REQUIREMENT
Below is a listing. Quote from it, exactly, the lines from the one containing "- HOMO–LUMO gap: 3.47 eV" down to the one containing "H9 | 0.33 |", both ends included, and nothing else.

-*-*-

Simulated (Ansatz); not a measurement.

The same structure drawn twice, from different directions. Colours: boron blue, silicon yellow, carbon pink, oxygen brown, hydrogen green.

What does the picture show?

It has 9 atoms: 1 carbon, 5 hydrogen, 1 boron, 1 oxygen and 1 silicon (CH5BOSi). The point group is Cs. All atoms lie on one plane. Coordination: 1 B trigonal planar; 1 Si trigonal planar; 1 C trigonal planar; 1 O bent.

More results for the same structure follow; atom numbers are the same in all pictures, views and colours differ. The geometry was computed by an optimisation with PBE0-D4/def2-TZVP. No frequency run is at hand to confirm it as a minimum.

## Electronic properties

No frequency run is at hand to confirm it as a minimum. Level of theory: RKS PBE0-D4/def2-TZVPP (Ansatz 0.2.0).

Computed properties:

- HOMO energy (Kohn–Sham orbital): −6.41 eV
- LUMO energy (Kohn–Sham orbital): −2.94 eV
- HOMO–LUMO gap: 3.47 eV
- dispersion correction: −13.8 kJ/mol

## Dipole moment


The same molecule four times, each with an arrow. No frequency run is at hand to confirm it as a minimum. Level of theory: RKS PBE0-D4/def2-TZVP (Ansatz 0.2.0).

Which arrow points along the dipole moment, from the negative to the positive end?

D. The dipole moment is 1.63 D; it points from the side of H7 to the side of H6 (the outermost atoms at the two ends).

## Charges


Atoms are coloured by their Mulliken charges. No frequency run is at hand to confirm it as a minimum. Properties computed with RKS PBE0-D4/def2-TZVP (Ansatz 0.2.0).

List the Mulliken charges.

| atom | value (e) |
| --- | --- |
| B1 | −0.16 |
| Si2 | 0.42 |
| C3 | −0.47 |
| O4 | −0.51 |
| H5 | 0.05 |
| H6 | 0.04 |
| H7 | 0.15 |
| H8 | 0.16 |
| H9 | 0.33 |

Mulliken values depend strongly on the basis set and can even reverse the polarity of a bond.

-*-*-

ANSWER AREA
- HOMO–LUMO gap: 3.47 eV
- dispersion correction: −13.8 kJ/mol

## Dipole moment


The same molecule four times, each with an arrow. No frequency run is at hand to confirm it as a minimum. Level of theory: RKS PBE0-D4/def2-TZVP (Ansatz 0.2.0).

Which arrow points along the dipole moment, from the negative to the positive end?

D. The dipole moment is 1.63 D; it points from the side of H7 to the side of H6 (the outermost atoms at the two ends).

## Charges


Atoms are coloured by their Mulliken charges. No frequency run is at hand to confirm it as a minimum. Properties computed with RKS PBE0-D4/def2-TZVP (Ansatz 0.2.0).

List the Mulliken charges.

| atom | value (e) |
| --- | --- |
| B1 | −0.16 |
| Si2 | 0.42 |
| C3 | −0.47 |
| O4 | −0.51 |
| H5 | 0.05 |
| H6 | 0.04 |
| H7 | 0.15 |
| H8 | 0.16 |
| H9 | 0.33 |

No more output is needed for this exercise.